• [TASK ITEM] From the first line through the one containing "relaxed in part)**", restate the listing word for word, and give no other lines.

• [INFORMATION SUPPLIED]
----------

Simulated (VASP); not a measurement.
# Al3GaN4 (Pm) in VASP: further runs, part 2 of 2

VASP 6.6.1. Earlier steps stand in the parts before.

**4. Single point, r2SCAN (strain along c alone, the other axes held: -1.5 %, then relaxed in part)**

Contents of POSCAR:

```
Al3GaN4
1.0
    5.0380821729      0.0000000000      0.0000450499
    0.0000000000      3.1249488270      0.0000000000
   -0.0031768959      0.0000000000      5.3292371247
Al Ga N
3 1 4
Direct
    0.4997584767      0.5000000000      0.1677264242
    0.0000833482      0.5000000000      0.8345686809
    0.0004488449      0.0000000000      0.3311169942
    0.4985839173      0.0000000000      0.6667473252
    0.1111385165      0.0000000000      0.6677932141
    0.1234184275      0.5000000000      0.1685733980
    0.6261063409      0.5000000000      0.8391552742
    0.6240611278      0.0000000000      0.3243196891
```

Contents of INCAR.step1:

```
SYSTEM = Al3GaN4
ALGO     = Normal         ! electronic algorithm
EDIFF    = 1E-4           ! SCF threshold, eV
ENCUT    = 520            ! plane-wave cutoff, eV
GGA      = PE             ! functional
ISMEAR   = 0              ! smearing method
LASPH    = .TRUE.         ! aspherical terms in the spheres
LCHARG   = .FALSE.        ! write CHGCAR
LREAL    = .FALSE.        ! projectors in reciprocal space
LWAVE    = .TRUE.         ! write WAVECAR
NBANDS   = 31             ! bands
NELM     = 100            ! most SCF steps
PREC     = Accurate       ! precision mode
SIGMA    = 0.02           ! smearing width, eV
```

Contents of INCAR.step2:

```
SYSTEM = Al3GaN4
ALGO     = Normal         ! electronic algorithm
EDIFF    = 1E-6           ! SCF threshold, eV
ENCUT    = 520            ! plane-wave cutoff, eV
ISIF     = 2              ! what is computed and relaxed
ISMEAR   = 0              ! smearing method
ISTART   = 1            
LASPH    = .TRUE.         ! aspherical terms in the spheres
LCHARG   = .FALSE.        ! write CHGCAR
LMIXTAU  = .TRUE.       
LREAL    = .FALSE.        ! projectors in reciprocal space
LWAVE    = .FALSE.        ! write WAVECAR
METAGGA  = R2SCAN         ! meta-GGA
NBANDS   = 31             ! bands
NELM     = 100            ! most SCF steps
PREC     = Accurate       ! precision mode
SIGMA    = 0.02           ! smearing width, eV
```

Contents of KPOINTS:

----------

• [WRITTEN REPLY]
Simulated (VASP); not a measurement.
# Al3GaN4 (Pm) in VASP: further runs, part 2 of 2

VASP 6.6.1. Earlier steps stand in the parts before.

**4. Single point, r2SCAN (strain along c alone, the other axes held: -1.5 %, then relaxed in part)**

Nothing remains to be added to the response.